### Assignment
Please restate the following records word for word.

START Information shown

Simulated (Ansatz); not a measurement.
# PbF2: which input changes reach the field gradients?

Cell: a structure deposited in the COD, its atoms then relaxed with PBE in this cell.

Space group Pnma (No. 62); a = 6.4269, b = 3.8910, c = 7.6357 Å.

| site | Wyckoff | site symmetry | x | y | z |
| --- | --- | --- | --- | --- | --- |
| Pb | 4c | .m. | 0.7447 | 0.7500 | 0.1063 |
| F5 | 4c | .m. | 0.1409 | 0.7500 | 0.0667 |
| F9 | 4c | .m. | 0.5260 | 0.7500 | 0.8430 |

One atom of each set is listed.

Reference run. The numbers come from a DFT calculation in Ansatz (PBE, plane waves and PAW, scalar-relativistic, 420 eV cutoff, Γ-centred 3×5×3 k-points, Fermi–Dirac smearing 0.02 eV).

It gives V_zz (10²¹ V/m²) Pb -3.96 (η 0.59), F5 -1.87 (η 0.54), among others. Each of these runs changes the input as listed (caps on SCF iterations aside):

END Information shown

### Reply
Simulated (Ansatz); not a measurement.
# PbF2: which input changes reach the field gradients?

Cell: a structure deposited in the COD, its atoms then relaxed with PBE in this cell.

Space group Pnma (No. 62); a = 6.4269, b = 3.8910, c = 7.6357 Å.

| site | Wyckoff | site symmetry | x | y | z |
| --- | --- | --- | --- | --- | --- |
| Pb | 4c | .m. | 0.7447 | 0.7500 | 0.1063 |
| F5 | 4c | .m. | 0.1409 | 0.7500 | 0.0667 |
| F9 | 4c | .m. | 0.5260 | 0.7500 | 0.8430 |

One atom of each set is listed.

Reference run. The numbers come from a DFT calculation in Ansatz (PBE, plane waves and PAW, scalar-relativistic, 420 eV cutoff, Γ-centred 3×5×3 k-points, Fermi–Dirac smearing 0.02 eV).

It gives V_zz (10²¹ V/m²) Pb -3.96 (η 0.59), F5 -1.87 (η 0.54), among others. Each of these runs changes the input as listed (caps on SCF iterations aside):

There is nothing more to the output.